- **GIVEN DATA**
====
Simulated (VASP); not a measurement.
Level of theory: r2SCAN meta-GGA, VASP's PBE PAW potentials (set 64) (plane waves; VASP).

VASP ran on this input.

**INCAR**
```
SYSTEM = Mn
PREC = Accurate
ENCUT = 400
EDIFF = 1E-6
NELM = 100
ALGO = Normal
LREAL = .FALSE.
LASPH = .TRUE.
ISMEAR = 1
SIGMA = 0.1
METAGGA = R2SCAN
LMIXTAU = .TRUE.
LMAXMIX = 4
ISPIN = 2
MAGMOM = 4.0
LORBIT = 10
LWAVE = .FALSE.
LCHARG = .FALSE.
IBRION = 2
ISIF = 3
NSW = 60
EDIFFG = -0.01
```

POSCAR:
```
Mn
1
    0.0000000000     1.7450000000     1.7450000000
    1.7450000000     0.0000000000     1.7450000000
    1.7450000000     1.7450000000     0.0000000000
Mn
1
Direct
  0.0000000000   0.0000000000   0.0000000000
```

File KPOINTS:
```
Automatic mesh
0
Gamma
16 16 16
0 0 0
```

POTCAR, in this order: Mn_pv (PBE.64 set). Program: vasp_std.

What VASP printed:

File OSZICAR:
====

- **EXERCISE**
Go through the data and copy each line exactly as it reads.

- **REPLY**
Simulated (VASP); not a measurement.
Level of theory: r2SCAN meta-GGA, VASP's PBE PAW potentials (set 64) (plane waves; VASP).

VASP ran on this input.

**INCAR**
```
SYSTEM = Mn
PREC = Accurate
ENCUT = 400
EDIFF = 1E-6
NELM = 100
ALGO = Normal
LREAL = .FALSE.
LASPH = .TRUE.
ISMEAR = 1
SIGMA = 0.1
METAGGA = R2SCAN
LMIXTAU = .TRUE.
LMAXMIX = 4
ISPIN = 2
MAGMOM = 4.0
LORBIT = 10
LWAVE = .FALSE.
LCHARG = .FALSE.
IBRION = 2
ISIF = 3
NSW = 60
EDIFFG = -0.01
```

POSCAR:
```
Mn
1
    0.0000000000     1.7450000000     1.7450000000
    1.7450000000     0.0000000000     1.7450000000
    1.7450000000     1.7450000000     0.0000000000
Mn
1
Direct
  0.0000000000   0.0000000000   0.0000000000
```

File KPOINTS:
```
Automatic mesh
0
Gamma
16 16 16
0 0 0
```

POTCAR, in this order: Mn_pv (PBE.64 set). Program: vasp_std.

What VASP printed:

File OSZICAR:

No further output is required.